Could you reproduce every record below exactly as it stands?

GIVEN ENTRIES START
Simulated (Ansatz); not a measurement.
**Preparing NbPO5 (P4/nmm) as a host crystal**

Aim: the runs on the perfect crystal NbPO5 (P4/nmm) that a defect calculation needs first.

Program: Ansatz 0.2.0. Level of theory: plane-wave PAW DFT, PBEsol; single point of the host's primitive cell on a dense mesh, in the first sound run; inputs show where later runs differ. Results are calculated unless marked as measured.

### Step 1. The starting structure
GIVEN ENTRIES END

### WRITTEN RESPONSE
Simulated (Ansatz); not a measurement.
**Preparing NbPO5 (P4/nmm) as a host crystal**

Aim: the runs on the perfect crystal NbPO5 (P4/nmm) that a defect calculation needs first.

Program: Ansatz 0.2.0. Level of theory: plane-wave PAW DFT, PBEsol; single point of the host's primitive cell on a dense mesh, in the first sound run; inputs show where later runs differ. Results are calculated unless marked as measured.

### Step 1. The starting structure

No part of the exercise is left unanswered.